| GIVEN ENTRIES |
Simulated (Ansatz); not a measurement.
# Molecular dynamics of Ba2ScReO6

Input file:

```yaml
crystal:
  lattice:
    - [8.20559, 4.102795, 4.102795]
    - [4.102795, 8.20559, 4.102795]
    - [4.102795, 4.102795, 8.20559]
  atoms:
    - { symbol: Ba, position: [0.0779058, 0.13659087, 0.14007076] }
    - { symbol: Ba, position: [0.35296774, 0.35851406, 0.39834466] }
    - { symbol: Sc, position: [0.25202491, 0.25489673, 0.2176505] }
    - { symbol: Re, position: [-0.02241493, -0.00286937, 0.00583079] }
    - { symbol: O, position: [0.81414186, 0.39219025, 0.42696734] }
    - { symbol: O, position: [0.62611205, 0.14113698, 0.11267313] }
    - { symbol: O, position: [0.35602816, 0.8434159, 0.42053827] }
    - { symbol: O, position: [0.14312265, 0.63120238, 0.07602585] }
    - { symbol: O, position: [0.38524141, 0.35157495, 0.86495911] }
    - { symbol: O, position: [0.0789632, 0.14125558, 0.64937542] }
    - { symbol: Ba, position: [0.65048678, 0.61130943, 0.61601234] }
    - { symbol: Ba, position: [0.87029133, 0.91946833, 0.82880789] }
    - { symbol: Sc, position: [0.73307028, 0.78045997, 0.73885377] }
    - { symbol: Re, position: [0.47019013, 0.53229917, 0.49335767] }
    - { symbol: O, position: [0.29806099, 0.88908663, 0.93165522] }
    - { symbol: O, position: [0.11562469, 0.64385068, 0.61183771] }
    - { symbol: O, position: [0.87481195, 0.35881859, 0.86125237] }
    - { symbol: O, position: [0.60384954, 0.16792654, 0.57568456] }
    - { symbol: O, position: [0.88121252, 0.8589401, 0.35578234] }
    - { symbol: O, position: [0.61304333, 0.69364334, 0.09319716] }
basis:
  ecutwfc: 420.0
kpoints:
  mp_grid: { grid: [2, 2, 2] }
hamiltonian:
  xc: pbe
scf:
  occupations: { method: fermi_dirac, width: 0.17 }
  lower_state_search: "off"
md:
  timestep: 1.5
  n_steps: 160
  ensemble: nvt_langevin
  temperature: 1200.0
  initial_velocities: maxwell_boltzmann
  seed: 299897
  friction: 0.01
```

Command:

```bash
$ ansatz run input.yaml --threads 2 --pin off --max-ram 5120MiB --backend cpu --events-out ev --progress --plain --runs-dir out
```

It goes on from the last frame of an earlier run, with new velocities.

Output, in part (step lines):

| EXERCISE |
Word for word, restate the data above from its first line down to and including the line with "It goes on from".

| TASK RESULT |
Simulated (Ansatz); not a measurement.
# Molecular dynamics of Ba2ScReO6

Input file:

```yaml
crystal:
  lattice:
    - [8.20559, 4.102795, 4.102795]
    - [4.102795, 8.20559, 4.102795]
    - [4.102795, 4.102795, 8.20559]
  atoms:
    - { symbol: Ba, position: [0.0779058, 0.13659087, 0.14007076] }
    - { symbol: Ba, position: [0.35296774, 0.35851406, 0.39834466] }
    - { symbol: Sc, position: [0.25202491, 0.25489673, 0.2176505] }
    - { symbol: Re, position: [-0.02241493, -0.00286937, 0.00583079] }
    - { symbol: O, position: [0.81414186, 0.39219025, 0.42696734] }
    - { symbol: O, position: [0.62611205, 0.14113698, 0.11267313] }
    - { symbol: O, position: [0.35602816, 0.8434159, 0.42053827] }
    - { symbol: O, position: [0.14312265, 0.63120238, 0.07602585] }
    - { symbol: O, position: [0.38524141, 0.35157495, 0.86495911] }
    - { symbol: O, position: [0.0789632, 0.14125558, 0.64937542] }
    - { symbol: Ba, position: [0.65048678, 0.61130943, 0.61601234] }
    - { symbol: Ba, position: [0.87029133, 0.91946833, 0.82880789] }
    - { symbol: Sc, position: [0.73307028, 0.78045997, 0.73885377] }
    - { symbol: Re, position: [0.47019013, 0.53229917, 0.49335767] }
    - { symbol: O, position: [0.29806099, 0.88908663, 0.93165522] }
    - { symbol: O, position: [0.11562469, 0.64385068, 0.61183771] }
    - { symbol: O, position: [0.87481195, 0.35881859, 0.86125237] }
    - { symbol: O, position: [0.60384954, 0.16792654, 0.57568456] }
    - { symbol: O, position: [0.88121252, 0.8589401, 0.35578234] }
    - { symbol: O, position: [0.61304333, 0.69364334, 0.09319716] }
basis:
  ecutwfc: 420.0
kpoints:
  mp_grid: { grid: [2, 2, 2] }
hamiltonian:
  xc: pbe
scf:
  occupations: { method: fermi_dirac, width: 0.17 }
  lower_state_search: "off"
md:
  timestep: 1.5
  n_steps: 160
  ensemble: nvt_langevin
  temperature: 1200.0
  initial_velocities: maxwell_boltzmann
  seed: 299897
  friction: 0.01
```

Command:

```bash
$ ansatz run input.yaml --threads 2 --pin off --max-ram 5120MiB --backend cpu --events-out ev --progress --plain --runs-dir out
```

It goes on from the last frame of an earlier run, with new velocities.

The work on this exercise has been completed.